> EXTRACTED DATA:
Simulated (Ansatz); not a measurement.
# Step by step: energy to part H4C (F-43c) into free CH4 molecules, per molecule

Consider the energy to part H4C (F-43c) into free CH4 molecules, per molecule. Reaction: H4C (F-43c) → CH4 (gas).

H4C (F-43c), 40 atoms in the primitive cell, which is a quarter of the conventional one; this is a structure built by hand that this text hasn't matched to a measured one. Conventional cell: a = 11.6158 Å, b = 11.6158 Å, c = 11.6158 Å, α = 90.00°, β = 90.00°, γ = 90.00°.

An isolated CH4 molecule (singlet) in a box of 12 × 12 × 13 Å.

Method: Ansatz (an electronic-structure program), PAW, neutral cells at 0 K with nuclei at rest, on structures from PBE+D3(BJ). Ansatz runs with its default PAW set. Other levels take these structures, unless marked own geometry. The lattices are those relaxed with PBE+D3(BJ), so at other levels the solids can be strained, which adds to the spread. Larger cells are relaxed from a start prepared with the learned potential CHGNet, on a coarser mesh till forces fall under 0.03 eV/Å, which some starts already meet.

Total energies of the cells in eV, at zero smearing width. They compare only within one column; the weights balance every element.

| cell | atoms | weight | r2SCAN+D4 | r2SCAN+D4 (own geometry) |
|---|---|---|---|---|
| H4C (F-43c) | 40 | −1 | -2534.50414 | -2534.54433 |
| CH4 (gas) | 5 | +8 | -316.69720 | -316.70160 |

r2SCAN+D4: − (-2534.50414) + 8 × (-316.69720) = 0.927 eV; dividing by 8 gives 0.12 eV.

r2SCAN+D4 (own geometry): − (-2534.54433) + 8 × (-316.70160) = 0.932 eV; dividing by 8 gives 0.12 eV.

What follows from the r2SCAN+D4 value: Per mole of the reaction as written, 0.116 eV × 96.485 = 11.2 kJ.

> WORK INSTRUCTION:
Reproduce only what lies between the start of the listing above and the end of the line containing "Method: Ansatz (an", keeping every line exact.

> TASK RESPONSE:
Simulated (Ansatz); not a measurement.
# Step by step: energy to part H4C (F-43c) into free CH4 molecules, per molecule

Consider the energy to part H4C (F-43c) into free CH4 molecules, per molecule. Reaction: H4C (F-43c) → CH4 (gas).

H4C (F-43c), 40 atoms in the primitive cell, which is a quarter of the conventional one; this is a structure built by hand that this text hasn't matched to a measured one. Conventional cell: a = 11.6158 Å, b = 11.6158 Å, c = 11.6158 Å, α = 90.00°, β = 90.00°, γ = 90.00°.

An isolated CH4 molecule (singlet) in a box of 12 × 12 × 13 Å.

Method: Ansatz (an electronic-structure program), PAW, neutral cells at 0 K with nuclei at rest, on structures from PBE+D3(BJ). Ansatz runs with its default PAW set. Other levels take these structures, unless marked own geometry. The lattices are those relaxed with PBE+D3(BJ), so at other levels the solids can be strained, which adds to the spread. Larger cells are relaxed from a start prepared with the learned potential CHGNet, on a coarser mesh till forces fall under 0.03 eV/Å, which some starts already meet.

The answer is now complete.